Records supplied:
....................

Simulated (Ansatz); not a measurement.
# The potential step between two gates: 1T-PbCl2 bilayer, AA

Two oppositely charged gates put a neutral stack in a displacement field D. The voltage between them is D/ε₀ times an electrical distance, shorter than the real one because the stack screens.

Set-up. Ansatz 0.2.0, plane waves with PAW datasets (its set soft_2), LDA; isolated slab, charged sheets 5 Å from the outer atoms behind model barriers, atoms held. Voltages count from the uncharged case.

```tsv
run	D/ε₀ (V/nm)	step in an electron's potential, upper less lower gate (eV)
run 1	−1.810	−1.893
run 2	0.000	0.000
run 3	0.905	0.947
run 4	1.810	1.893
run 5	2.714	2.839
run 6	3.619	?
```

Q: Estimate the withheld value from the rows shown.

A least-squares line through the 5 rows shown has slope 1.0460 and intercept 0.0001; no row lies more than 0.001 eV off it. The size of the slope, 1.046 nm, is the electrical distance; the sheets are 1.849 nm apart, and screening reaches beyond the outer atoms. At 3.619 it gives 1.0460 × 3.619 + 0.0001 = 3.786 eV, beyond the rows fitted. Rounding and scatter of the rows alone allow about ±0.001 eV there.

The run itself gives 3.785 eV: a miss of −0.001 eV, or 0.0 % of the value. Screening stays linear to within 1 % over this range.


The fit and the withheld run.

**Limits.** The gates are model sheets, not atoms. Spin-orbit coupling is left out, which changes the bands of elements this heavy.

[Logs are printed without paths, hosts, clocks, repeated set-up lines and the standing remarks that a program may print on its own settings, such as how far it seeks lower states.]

....................

Exercise: Copy the entries above exactly, but only from the line holding "# The potential" through the line holding "Two oppositely charged", both included.

Worked solution:
# The potential step between two gates: 1T-PbCl2 bilayer, AA

Two oppositely charged gates put a neutral stack in a displacement field D. The voltage between them is D/ε₀ times an electrical distance, shorter than the real one because the stack screens.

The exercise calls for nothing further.